*WORK TASK:*
Nothing should differ between your output and the entries below.

EXTRACTED RECORDS START
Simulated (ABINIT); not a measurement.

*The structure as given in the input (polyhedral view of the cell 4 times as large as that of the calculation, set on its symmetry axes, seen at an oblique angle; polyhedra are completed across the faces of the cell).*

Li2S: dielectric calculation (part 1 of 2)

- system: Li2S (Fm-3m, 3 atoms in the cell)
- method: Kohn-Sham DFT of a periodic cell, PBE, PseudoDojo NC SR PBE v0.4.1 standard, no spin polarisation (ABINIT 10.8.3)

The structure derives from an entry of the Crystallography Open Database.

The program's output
EXTRACTED RECORDS END

*TASK RESULT:*
Simulated (ABINIT); not a measurement.

*The structure as given in the input (polyhedral view of the cell 4 times as large as that of the calculation, set on its symmetry axes, seen at an oblique angle; polyhedra are completed across the faces of the cell).*

Li2S: dielectric calculation (part 1 of 2)

- system: Li2S (Fm-3m, 3 atoms in the cell)
- method: Kohn-Sham DFT of a periodic cell, PBE, PseudoDojo NC SR PBE v0.4.1 standard, no spin polarisation (ABINIT 10.8.3)

The structure derives from an entry of the Crystallography Open Database.

The program's output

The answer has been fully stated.